######

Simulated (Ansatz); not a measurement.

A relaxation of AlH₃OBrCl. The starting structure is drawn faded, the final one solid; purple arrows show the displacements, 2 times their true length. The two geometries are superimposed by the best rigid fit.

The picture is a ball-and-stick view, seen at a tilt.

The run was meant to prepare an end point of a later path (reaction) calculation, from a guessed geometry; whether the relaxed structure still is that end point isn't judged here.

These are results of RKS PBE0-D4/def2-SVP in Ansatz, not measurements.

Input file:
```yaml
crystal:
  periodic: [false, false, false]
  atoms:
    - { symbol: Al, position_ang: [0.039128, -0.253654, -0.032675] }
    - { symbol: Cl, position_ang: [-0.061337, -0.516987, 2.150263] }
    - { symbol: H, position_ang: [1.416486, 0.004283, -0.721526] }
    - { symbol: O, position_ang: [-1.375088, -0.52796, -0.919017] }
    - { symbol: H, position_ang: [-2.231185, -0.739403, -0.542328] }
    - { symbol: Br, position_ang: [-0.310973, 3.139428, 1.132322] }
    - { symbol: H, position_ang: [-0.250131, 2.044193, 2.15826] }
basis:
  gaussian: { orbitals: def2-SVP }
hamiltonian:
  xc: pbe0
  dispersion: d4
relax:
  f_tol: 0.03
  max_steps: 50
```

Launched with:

######

* Work instruction
Retype the listing above in full, with no alterations.

* Expected answer
Simulated (Ansatz); not a measurement.

A relaxation of AlH₃OBrCl. The starting structure is drawn faded, the final one solid; purple arrows show the displacements, 2 times their true length. The two geometries are superimposed by the best rigid fit.

The picture is a ball-and-stick view, seen at a tilt.

The run was meant to prepare an end point of a later path (reaction) calculation, from a guessed geometry; whether the relaxed structure still is that end point isn't judged here.

These are results of RKS PBE0-D4/def2-SVP in Ansatz, not measurements.

Input file:
```yaml
crystal:
  periodic: [false, false, false]
  atoms:
    - { symbol: Al, position_ang: [0.039128, -0.253654, -0.032675] }
    - { symbol: Cl, position_ang: [-0.061337, -0.516987, 2.150263] }
    - { symbol: H, position_ang: [1.416486, 0.004283, -0.721526] }
    - { symbol: O, position_ang: [-1.375088, -0.52796, -0.919017] }
    - { symbol: H, position_ang: [-2.231185, -0.739403, -0.542328] }
    - { symbol: Br, position_ang: [-0.310973, 3.139428, 1.132322] }
    - { symbol: H, position_ang: [-0.250131, 2.044193, 2.15826] }
basis:
  gaussian: { orbitals: def2-SVP }
hamiltonian:
  xc: pbe0
  dispersion: d4
relax:
  f_tol: 0.03
  max_steps: 50
```

Launched with:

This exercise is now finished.